**Available data:**
»»

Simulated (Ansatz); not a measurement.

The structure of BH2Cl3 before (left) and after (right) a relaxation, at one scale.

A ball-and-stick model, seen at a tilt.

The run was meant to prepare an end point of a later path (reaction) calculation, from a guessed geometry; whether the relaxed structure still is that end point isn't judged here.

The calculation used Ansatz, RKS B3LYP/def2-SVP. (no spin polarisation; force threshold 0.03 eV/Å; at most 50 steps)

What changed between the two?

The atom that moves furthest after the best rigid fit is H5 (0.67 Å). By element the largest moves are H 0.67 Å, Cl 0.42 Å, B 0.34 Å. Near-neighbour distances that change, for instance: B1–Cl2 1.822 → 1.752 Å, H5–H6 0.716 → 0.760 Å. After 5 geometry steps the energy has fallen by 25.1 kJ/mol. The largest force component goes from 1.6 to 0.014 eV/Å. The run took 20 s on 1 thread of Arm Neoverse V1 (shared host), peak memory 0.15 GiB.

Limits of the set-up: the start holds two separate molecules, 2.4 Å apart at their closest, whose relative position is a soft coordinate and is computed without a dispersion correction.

««

Reproduce exactly, and only, the lines from the start of the entries through the one that contains "The calculation used".

Simulated (Ansatz); not a measurement.

The structure of BH2Cl3 before (left) and after (right) a relaxation, at one scale.

A ball-and-stick model, seen at a tilt.

The run was meant to prepare an end point of a later path (reaction) calculation, from a guessed geometry; whether the relaxed structure still is that end point isn't judged here.

The calculation used Ansatz, RKS B3LYP/def2-SVP. (no spin polarisation; force threshold 0.03 eV/Å; at most 50 steps)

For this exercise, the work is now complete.